## Work request:
The records that follow must be printed exactly as they are.

## Data for review:
..............................
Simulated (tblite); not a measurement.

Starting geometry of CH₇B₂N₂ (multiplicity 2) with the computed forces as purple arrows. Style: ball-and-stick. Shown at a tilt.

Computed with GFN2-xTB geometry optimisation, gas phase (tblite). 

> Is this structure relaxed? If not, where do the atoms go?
..............................

## Solution:
Simulated (tblite); not a measurement.

Starting geometry of CH₇B₂N₂ (multiplicity 2) with the computed forces as purple arrows. Style: ball-and-stick. Shown at a tilt.

Computed with GFN2-xTB geometry optimisation, gas phase (tblite). 

> Is this structure relaxed? If not, where do the atoms go?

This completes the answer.